══ Records shown ══

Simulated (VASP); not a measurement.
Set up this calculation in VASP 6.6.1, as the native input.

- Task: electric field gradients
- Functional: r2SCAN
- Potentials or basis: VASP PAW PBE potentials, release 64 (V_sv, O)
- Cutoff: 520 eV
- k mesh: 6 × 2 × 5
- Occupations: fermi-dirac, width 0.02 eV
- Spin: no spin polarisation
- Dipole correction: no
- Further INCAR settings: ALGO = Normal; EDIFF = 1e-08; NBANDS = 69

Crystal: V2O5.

═══

Requirement
There is a run of lines above from the one with "- k mesh: 6 × 2 × 5" to the one with "- Further INCAR"; print exactly that run, both ends included, and nothing else.

Task response
- k mesh: 6 × 2 × 5
- Occupations: fermi-dirac, width 0.02 eV
- Spin: no spin polarisation
- Dipole correction: no
- Further INCAR settings: ALGO = Normal; EDIFF = 1e-08; NBANDS = 69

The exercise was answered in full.